######
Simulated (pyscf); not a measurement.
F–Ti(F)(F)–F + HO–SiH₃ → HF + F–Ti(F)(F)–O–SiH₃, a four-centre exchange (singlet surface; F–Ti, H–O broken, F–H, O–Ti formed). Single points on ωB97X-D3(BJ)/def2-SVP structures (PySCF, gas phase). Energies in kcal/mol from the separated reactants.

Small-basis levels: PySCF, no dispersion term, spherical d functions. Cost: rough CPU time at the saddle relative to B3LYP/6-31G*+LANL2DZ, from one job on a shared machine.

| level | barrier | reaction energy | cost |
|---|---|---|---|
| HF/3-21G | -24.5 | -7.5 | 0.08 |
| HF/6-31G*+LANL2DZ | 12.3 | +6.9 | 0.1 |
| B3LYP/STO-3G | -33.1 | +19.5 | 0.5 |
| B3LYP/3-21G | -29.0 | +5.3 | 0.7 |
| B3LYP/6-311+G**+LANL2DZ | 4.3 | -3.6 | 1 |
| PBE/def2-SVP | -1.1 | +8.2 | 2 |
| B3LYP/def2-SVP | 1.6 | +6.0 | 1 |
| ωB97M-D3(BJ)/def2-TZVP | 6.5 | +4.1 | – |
######

Work task: Print the material above once more, exactly.

Problem solution:
Simulated (pyscf); not a measurement.
F–Ti(F)(F)–F + HO–SiH₃ → HF + F–Ti(F)(F)–O–SiH₃, a four-centre exchange (singlet surface; F–Ti, H–O broken, F–H, O–Ti formed). Single points on ωB97X-D3(BJ)/def2-SVP structures (PySCF, gas phase). Energies in kcal/mol from the separated reactants.

Small-basis levels: PySCF, no dispersion term, spherical d functions. Cost: rough CPU time at the saddle relative to B3LYP/6-31G*+LANL2DZ, from one job on a shared machine.

| level | barrier | reaction energy | cost |
|---|---|---|---|
| HF/3-21G | -24.5 | -7.5 | 0.08 |
| HF/6-31G*+LANL2DZ | 12.3 | +6.9 | 0.1 |
| B3LYP/STO-3G | -33.1 | +19.5 | 0.5 |
| B3LYP/3-21G | -29.0 | +5.3 | 0.7 |
| B3LYP/6-311+G**+LANL2DZ | 4.3 | -3.6 | 1 |
| PBE/def2-SVP | -1.1 | +8.2 | 2 |
| B3LYP/def2-SVP | 1.6 | +6.0 | 1 |
| ωB97M-D3(BJ)/def2-TZVP | 6.5 | +4.1 | – |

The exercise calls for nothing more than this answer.